**Dataset records**
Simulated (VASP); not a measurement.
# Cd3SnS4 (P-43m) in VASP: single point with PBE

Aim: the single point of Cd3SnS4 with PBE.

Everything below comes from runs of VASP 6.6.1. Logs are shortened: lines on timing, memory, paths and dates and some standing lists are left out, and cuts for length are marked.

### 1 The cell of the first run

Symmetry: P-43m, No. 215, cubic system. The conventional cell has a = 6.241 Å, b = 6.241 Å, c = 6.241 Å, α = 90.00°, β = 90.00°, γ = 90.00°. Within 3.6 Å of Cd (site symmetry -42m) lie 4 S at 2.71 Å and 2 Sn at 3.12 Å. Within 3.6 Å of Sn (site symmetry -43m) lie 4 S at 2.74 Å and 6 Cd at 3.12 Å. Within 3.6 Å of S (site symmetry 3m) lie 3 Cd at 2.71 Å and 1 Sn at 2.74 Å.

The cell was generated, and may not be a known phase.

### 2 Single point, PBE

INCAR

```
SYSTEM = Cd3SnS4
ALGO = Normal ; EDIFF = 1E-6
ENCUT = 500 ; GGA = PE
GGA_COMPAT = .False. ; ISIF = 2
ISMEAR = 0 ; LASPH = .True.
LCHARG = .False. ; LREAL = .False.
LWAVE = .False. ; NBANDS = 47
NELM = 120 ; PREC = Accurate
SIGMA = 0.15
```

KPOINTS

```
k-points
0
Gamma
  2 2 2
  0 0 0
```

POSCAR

**Brief**
The lines above from the one containing "# Cd3SnS4 (P-43m)" through the one containing "### 1 The cell of the first run" are to be set down exactly, and no others.

**Solution**
# Cd3SnS4 (P-43m) in VASP: single point with PBE

Aim: the single point of Cd3SnS4 with PBE.

Everything below comes from runs of VASP 6.6.1. Logs are shortened: lines on timing, memory, paths and dates and some standing lists are left out, and cuts for length are marked.

### 1 The cell of the first run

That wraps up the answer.